** Work request **
Give back every entry, exactly as written.

----------

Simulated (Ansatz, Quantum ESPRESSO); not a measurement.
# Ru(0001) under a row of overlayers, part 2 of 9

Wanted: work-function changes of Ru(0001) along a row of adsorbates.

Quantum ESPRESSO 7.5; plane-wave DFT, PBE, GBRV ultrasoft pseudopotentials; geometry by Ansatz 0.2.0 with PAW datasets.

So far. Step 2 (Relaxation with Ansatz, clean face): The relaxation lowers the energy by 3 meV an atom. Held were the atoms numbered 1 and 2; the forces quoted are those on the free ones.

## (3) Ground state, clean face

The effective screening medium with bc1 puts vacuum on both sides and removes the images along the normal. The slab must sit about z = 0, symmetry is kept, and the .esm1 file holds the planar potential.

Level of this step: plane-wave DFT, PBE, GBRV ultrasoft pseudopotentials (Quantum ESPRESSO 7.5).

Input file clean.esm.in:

----------

** Exercise answer **
Simulated (Ansatz, Quantum ESPRESSO); not a measurement.
# Ru(0001) under a row of overlayers, part 2 of 9

Wanted: work-function changes of Ru(0001) along a row of adsorbates.

Quantum ESPRESSO 7.5; plane-wave DFT, PBE, GBRV ultrasoft pseudopotentials; geometry by Ansatz 0.2.0 with PAW datasets.

So far. Step 2 (Relaxation with Ansatz, clean face): The relaxation lowers the energy by 3 meV an atom. Held were the atoms numbered 1 and 2; the forces quoted are those on the free ones.

## (3) Ground state, clean face

The effective screening medium with bc1 puts vacuum on both sides and removes the images along the normal. The slab must sit about z = 0, symmetry is kept, and the .esm1 file holds the planar potential.

Level of this step: plane-wave DFT, PBE, GBRV ultrasoft pseudopotentials (Quantum ESPRESSO 7.5).

Input file clean.esm.in:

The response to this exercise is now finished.